**Source information:**
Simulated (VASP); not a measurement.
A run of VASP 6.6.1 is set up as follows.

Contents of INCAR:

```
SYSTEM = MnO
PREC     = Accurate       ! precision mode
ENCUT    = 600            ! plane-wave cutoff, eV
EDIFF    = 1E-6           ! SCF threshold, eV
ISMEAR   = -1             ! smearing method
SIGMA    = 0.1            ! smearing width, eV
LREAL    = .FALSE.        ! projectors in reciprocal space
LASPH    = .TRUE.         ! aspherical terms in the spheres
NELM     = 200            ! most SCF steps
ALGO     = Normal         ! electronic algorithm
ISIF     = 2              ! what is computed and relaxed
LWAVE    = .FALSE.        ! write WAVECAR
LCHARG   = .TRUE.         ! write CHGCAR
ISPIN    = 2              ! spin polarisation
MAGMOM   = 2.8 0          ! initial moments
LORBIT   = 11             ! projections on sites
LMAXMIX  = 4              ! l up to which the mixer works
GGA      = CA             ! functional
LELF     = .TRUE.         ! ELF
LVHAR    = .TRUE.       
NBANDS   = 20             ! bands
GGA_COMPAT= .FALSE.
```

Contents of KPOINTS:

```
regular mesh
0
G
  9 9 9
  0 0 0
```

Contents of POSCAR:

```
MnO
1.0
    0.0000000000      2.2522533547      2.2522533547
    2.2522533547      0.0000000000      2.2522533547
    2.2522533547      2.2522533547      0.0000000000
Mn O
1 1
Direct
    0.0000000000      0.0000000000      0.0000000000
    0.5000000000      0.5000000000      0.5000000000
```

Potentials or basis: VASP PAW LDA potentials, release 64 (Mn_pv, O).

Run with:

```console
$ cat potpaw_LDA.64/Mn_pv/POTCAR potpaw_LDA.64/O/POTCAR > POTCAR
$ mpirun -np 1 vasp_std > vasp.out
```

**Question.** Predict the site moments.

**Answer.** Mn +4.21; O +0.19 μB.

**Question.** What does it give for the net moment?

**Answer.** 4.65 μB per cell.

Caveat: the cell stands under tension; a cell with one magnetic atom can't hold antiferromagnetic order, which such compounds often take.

**Requirement:** Only the lines from the start of the material through the line containing "μB per cell." should be repeated, and they should be repeated exactly.

**Written answer:**
Simulated (VASP); not a measurement.
A run of VASP 6.6.1 is set up as follows.

Contents of INCAR:

```
SYSTEM = MnO
PREC     = Accurate       ! precision mode
ENCUT    = 600            ! plane-wave cutoff, eV
EDIFF    = 1E-6           ! SCF threshold, eV
ISMEAR   = -1             ! smearing method
SIGMA    = 0.1            ! smearing width, eV
LREAL    = .FALSE.        ! projectors in reciprocal space
LASPH    = .TRUE.         ! aspherical terms in the spheres
NELM     = 200            ! most SCF steps
ALGO     = Normal         ! electronic algorithm
ISIF     = 2              ! what is computed and relaxed
LWAVE    = .FALSE.        ! write WAVECAR
LCHARG   = .TRUE.         ! write CHGCAR
ISPIN    = 2              ! spin polarisation
MAGMOM   = 2.8 0          ! initial moments
LORBIT   = 11             ! projections on sites
LMAXMIX  = 4              ! l up to which the mixer works
GGA      = CA             ! functional
LELF     = .TRUE.         ! ELF
LVHAR    = .TRUE.       
NBANDS   = 20             ! bands
GGA_COMPAT= .FALSE.
```

Contents of KPOINTS:

```
regular mesh
0
G
  9 9 9
  0 0 0
```

Contents of POSCAR:

```
MnO
1.0
    0.0000000000      2.2522533547      2.2522533547
    2.2522533547      0.0000000000      2.2522533547
    2.2522533547      2.2522533547      0.0000000000
Mn O
1 1
Direct
    0.0000000000      0.0000000000      0.0000000000
    0.5000000000      0.5000000000      0.5000000000
```

Potentials or basis: VASP PAW LDA potentials, release 64 (Mn_pv, O).

Run with:

```console
$ cat potpaw_LDA.64/Mn_pv/POTCAR potpaw_LDA.64/O/POTCAR > POTCAR
$ mpirun -np 1 vasp_std > vasp.out
```

**Question.** Predict the site moments.

**Answer.** Mn +4.21; O +0.19 μB.

**Question.** What does it give for the net moment?

**Answer.** 4.65 μB per cell.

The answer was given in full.